■ Data supplied
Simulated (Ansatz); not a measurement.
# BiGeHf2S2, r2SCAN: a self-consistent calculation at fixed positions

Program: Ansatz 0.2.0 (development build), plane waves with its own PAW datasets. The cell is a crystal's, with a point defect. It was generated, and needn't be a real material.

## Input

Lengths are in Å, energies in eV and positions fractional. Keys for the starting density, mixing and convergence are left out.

■ Exercise
Please retype all of the data above exactly as it appears.

■ Response area
Simulated (Ansatz); not a measurement.
# BiGeHf2S2, r2SCAN: a self-consistent calculation at fixed positions

Program: Ansatz 0.2.0 (development build), plane waves with its own PAW datasets. The cell is a crystal's, with a point defect. It was generated, and needn't be a real material.

## Input

Lengths are in Å, energies in eV and positions fractional. Keys for the starting density, mixing and convergence are left out.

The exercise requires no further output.